[[ Data under study, beginning ]]
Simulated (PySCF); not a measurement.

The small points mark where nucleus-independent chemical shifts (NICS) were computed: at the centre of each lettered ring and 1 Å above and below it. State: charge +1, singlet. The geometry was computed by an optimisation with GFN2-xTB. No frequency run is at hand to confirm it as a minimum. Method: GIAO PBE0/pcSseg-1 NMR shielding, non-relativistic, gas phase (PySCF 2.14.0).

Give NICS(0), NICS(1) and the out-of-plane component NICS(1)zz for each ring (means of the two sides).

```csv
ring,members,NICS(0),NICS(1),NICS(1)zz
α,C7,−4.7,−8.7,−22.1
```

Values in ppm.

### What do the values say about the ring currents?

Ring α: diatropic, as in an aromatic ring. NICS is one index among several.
[[ Data under study, end ]]

> Exercise
Using the data above, transcribe the lines that run from the line with "Values in ppm." to the line with "### What do", both ends kept, and output nothing else.

> Response area
Values in ppm.

### What do the values say about the ring currents?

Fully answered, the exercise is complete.